━━━━━━━━━━━━━━━━━━━━
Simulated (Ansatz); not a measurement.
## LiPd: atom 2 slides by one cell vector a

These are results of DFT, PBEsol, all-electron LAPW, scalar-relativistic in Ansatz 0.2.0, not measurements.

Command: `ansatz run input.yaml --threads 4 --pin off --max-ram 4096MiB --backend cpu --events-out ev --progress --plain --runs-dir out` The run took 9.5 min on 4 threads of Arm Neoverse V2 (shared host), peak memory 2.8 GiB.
━━━━━━━━━━━━━━━━━━━━

**Task item:** Lines from the start of the entries through the one containing "These are results" are to be set down again exactly, both ends included.

**Answer area:**
Simulated (Ansatz); not a measurement.
## LiPd: atom 2 slides by one cell vector a

These are results of DFT, PBEsol, all-electron LAPW, scalar-relativistic in Ansatz 0.2.0, not measurements.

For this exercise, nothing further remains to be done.